━━━ Records supplied

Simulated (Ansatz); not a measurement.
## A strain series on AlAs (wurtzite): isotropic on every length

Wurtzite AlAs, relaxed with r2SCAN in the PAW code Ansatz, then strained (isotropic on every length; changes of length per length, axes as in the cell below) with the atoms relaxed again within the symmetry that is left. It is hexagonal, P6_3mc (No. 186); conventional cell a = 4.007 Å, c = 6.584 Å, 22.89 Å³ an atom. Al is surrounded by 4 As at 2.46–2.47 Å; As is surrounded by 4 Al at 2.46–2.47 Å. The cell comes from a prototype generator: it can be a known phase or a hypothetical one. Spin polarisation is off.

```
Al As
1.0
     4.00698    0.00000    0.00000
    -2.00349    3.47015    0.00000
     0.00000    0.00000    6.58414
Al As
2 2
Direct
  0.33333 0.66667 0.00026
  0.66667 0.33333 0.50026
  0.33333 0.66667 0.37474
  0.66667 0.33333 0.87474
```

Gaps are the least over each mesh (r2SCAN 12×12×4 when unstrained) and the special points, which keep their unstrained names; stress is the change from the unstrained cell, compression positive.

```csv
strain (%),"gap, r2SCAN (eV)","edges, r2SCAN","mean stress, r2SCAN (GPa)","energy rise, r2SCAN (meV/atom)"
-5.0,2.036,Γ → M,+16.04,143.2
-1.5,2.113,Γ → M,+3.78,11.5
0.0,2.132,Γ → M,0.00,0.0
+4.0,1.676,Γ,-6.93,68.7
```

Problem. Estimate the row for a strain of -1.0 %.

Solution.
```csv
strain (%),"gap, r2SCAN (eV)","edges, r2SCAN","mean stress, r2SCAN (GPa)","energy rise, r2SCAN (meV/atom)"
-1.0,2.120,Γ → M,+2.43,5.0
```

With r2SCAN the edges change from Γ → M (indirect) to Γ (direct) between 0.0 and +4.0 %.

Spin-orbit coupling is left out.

━━━━━━

*Work order*:
Above are the entries. Quote exactly the lines from the one bearing "Gaps are the" through the one bearing "With r2SCAN the".

*Your response*:
Gaps are the least over each mesh (r2SCAN 12×12×4 when unstrained) and the special points, which keep their unstrained names; stress is the change from the unstrained cell, compression positive.

```csv
strain (%),"gap, r2SCAN (eV)","edges, r2SCAN","mean stress, r2SCAN (GPa)","energy rise, r2SCAN (meV/atom)"
-5.0,2.036,Γ → M,+16.04,143.2
-1.5,2.113,Γ → M,+3.78,11.5
0.0,2.132,Γ → M,0.00,0.0
+4.0,1.676,Γ,-6.93,68.7
```

Problem. Estimate the row for a strain of -1.0 %.

Solution.
```csv
strain (%),"gap, r2SCAN (eV)","edges, r2SCAN","mean stress, r2SCAN (GPa)","energy rise, r2SCAN (meV/atom)"
-1.0,2.120,Γ → M,+2.43,5.0
```

With r2SCAN the edges change from Γ → M (indirect) to Γ (direct) between 0.0 and +4.0 %.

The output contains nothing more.